_WORK TASK_. Transcribe the listing below in its entirety, exactly.

___
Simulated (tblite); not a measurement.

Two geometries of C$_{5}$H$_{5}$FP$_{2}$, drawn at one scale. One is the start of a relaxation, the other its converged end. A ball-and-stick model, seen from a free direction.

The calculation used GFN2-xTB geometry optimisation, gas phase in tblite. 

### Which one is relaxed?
___

_TASK ANSWER_.
Simulated (tblite); not a measurement.

Two geometries of C$_{5}$H$_{5}$FP$_{2}$, drawn at one scale. One is the start of a relaxation, the other its converged end. A ball-and-stick model, seen from a free direction.

The calculation used GFN2-xTB geometry optimisation, gas phase in tblite. 

### Which one is relaxed?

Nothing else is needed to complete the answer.